### WORK REQUEST:
What are the lines of the listing below, word for word, from the first down to the one that contains "A: Nickel: up"?

### PROVIDED MATERIAL:
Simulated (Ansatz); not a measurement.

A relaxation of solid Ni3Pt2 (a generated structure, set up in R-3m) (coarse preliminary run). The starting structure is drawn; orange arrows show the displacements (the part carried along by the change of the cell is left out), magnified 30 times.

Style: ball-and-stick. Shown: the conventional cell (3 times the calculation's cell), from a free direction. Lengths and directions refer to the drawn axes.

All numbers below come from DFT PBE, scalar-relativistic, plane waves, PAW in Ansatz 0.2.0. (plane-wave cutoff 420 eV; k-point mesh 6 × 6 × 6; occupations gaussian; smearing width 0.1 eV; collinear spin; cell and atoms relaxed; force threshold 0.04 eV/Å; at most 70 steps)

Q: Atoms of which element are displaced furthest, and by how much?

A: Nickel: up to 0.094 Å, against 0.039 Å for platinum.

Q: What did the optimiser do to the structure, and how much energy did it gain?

### WRITTEN REPLY:
Simulated (Ansatz); not a measurement.

A relaxation of solid Ni3Pt2 (a generated structure, set up in R-3m) (coarse preliminary run). The starting structure is drawn; orange arrows show the displacements (the part carried along by the change of the cell is left out), magnified 30 times.

Style: ball-and-stick. Shown: the conventional cell (3 times the calculation's cell), from a free direction. Lengths and directions refer to the drawn axes.

All numbers below come from DFT PBE, scalar-relativistic, plane waves, PAW in Ansatz 0.2.0. (plane-wave cutoff 420 eV; k-point mesh 6 × 6 × 6; occupations gaussian; smearing width 0.1 eV; collinear spin; cell and atoms relaxed; force threshold 0.04 eV/Å; at most 70 steps)

Q: Atoms of which element are displaced furthest, and by how much?

A: Nickel: up to 0.094 Å, against 0.039 Å for platinum.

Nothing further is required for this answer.